- - - - -

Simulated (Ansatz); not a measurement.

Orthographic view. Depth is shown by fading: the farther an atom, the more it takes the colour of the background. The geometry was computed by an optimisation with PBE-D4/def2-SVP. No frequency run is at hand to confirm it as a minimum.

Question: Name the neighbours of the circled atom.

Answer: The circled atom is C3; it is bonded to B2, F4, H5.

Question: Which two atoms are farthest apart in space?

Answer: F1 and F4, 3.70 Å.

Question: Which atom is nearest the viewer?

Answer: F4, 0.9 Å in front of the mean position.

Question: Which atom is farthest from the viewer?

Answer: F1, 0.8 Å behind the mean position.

- - - - -

__Work order__:
Would you print exactly and only the lines of the material above that run from the line with "Question: Which atom is nearest the viewer?" through the line with "Question: Which atom is farthest", both included?

__Exercise result__:
Question: Which atom is nearest the viewer?

Answer: F4, 0.9 Å in front of the mean position.

Question: Which atom is farthest from the viewer?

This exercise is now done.